• Work instruction
Print the records exactly. Every mark must remain.

** Recorded data follows **

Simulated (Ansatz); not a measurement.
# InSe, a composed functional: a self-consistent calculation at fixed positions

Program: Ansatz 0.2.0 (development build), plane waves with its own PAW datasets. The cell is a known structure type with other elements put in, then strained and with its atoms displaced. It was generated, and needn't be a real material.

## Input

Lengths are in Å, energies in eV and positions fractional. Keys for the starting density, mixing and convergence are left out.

** End of Recorded data **

• Problem solution
Simulated (Ansatz); not a measurement.
# InSe, a composed functional: a self-consistent calculation at fixed positions

Program: Ansatz 0.2.0 (development build), plane waves with its own PAW datasets. The cell is a known structure type with other elements put in, then strained and with its atoms displaced. It was generated, and needn't be a real material.

## Input

Lengths are in Å, energies in eV and positions fractional. Keys for the starting density, mixing and convergence are left out.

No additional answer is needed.